> EXERCISE:
Take the material below and restate it word for word, stopping after the line in which "Result: Over 6" occurs.

> SUPPLIED INFORMATION:
==================================================

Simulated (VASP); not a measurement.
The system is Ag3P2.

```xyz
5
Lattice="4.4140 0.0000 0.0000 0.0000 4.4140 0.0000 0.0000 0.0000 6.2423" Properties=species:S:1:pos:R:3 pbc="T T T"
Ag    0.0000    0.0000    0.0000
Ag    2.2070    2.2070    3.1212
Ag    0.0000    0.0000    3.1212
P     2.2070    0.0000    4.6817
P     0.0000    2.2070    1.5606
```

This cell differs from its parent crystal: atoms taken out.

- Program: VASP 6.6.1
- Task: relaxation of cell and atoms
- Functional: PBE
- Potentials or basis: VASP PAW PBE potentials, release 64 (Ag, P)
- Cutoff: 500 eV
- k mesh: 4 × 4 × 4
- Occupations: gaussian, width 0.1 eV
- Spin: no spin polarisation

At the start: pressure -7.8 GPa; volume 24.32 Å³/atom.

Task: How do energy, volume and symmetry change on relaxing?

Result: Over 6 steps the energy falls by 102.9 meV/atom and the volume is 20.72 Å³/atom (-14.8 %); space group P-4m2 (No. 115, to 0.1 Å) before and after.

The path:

==================================================

> ANSWER BOX:
Simulated (VASP); not a measurement.
The system is Ag3P2.

```xyz
5
Lattice="4.4140 0.0000 0.0000 0.0000 4.4140 0.0000 0.0000 0.0000 6.2423" Properties=species:S:1:pos:R:3 pbc="T T T"
Ag    0.0000    0.0000    0.0000
Ag    2.2070    2.2070    3.1212
Ag    0.0000    0.0000    3.1212
P     2.2070    0.0000    4.6817
P     0.0000    2.2070    1.5606
```

This cell differs from its parent crystal: atoms taken out.

- Program: VASP 6.6.1
- Task: relaxation of cell and atoms
- Functional: PBE
- Potentials or basis: VASP PAW PBE potentials, release 64 (Ag, P)
- Cutoff: 500 eV
- k mesh: 4 × 4 × 4
- Occupations: gaussian, width 0.1 eV
- Spin: no spin polarisation

At the start: pressure -7.8 GPa; volume 24.32 Å³/atom.

Task: How do energy, volume and symmetry change on relaxing?

Result: Over 6 steps the energy falls by 102.9 meV/atom and the volume is 20.72 Å³/atom (-14.8 %); space group P-4m2 (No. 115, to 0.1 Å) before and after.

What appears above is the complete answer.